⟨
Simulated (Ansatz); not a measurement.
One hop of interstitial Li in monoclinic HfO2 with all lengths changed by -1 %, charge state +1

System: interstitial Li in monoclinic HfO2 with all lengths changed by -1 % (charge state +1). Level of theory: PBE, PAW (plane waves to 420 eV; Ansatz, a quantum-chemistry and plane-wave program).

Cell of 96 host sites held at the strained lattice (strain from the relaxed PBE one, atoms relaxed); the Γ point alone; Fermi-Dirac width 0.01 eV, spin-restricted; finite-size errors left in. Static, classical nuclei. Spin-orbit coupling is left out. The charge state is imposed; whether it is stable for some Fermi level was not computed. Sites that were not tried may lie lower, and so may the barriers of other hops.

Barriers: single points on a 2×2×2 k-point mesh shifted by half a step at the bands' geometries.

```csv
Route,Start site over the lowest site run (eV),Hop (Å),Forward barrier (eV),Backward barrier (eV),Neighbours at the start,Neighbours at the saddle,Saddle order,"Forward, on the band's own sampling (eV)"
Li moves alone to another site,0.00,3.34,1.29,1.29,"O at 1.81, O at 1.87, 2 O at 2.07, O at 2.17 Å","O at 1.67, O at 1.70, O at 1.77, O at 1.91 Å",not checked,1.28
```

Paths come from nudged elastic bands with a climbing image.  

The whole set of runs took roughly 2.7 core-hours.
⟩

- ASSIGNED TASK
Your task is to set down again, exactly, every line from the beginning of the listing through the line with "One hop of interstitial".

- TASK ANSWER
Simulated (Ansatz); not a measurement.
One hop of interstitial Li in monoclinic HfO2 with all lengths changed by -1 %, charge state +1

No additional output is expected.